DATA SHOWN:
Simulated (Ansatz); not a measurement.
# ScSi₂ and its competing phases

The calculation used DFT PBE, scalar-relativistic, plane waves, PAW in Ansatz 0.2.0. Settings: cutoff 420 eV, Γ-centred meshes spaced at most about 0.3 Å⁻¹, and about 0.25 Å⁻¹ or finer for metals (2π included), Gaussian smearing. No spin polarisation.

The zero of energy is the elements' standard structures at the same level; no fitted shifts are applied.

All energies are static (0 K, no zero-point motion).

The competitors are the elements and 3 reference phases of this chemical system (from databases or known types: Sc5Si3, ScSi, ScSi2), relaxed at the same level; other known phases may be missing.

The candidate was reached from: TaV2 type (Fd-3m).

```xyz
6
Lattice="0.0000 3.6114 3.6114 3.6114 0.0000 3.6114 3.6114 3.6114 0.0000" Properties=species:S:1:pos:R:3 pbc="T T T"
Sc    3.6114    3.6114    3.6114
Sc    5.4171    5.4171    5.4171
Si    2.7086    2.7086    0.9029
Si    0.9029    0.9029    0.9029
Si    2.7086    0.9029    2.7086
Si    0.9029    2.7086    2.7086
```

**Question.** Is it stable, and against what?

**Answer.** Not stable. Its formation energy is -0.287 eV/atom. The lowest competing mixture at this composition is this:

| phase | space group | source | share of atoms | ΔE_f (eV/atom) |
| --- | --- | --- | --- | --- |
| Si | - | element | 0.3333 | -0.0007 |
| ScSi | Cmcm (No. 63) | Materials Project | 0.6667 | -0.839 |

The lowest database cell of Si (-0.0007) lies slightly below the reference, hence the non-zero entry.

REQUIREMENT: Exactly as they appear above, output the lines of the data from the first through the one that contains "and against what?", and only those lines.

TASK ANSWER:
Simulated (Ansatz); not a measurement.
# ScSi₂ and its competing phases

The calculation used DFT PBE, scalar-relativistic, plane waves, PAW in Ansatz 0.2.0. Settings: cutoff 420 eV, Γ-centred meshes spaced at most about 0.3 Å⁻¹, and about 0.25 Å⁻¹ or finer for metals (2π included), Gaussian smearing. No spin polarisation.

The zero of energy is the elements' standard structures at the same level; no fitted shifts are applied.

All energies are static (0 K, no zero-point motion).

The competitors are the elements and 3 reference phases of this chemical system (from databases or known types: Sc5Si3, ScSi, ScSi2), relaxed at the same level; other known phases may be missing.

The candidate was reached from: TaV2 type (Fd-3m).

```xyz
6
Lattice="0.0000 3.6114 3.6114 3.6114 0.0000 3.6114 3.6114 3.6114 0.0000" Properties=species:S:1:pos:R:3 pbc="T T T"
Sc    3.6114    3.6114    3.6114
Sc    5.4171    5.4171    5.4171
Si    2.7086    2.7086    0.9029
Si    0.9029    0.9029    0.9029
Si    2.7086    0.9029    2.7086
Si    0.9029    2.7086    2.7086
```

**Question.** Is it stable, and against what?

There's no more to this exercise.